◆ Exercise: After locating the line with "1 | 19.25 |" in the data that follows, return it and every later line exactly, up to and including the line with "7 | 17.79 |".

::::

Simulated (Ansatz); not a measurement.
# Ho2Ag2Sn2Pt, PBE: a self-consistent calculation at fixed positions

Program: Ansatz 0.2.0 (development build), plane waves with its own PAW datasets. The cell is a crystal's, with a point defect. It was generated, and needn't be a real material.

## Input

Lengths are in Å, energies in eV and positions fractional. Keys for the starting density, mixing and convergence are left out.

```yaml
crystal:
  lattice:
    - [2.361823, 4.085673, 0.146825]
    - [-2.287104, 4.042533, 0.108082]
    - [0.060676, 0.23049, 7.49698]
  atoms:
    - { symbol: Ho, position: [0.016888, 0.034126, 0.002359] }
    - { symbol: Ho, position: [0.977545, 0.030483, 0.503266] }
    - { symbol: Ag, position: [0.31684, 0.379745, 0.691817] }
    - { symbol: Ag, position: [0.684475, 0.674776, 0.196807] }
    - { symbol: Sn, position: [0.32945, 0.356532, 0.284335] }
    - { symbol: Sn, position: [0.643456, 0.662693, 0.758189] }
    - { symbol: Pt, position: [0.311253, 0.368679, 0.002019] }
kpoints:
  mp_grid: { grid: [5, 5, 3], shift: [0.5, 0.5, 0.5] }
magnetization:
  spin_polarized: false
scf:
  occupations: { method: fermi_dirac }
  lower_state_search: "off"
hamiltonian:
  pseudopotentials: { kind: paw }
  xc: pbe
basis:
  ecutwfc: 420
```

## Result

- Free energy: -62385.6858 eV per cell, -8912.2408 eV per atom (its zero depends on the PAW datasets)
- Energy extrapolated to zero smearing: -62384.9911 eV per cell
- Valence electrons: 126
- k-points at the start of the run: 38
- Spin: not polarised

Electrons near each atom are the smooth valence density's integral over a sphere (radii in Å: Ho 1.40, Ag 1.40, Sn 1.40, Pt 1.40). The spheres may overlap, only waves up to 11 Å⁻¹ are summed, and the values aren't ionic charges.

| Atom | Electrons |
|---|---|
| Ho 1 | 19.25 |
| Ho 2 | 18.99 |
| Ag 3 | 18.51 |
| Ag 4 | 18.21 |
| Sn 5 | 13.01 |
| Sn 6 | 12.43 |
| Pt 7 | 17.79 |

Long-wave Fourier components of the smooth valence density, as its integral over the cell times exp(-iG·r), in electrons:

::::

◆ Written response:
| Ho 1 | 19.25 |
| Ho 2 | 18.99 |
| Ag 3 | 18.51 |
| Ag 4 | 18.21 |
| Sn 5 | 13.01 |
| Sn 6 | 12.43 |
| Pt 7 | 17.79 |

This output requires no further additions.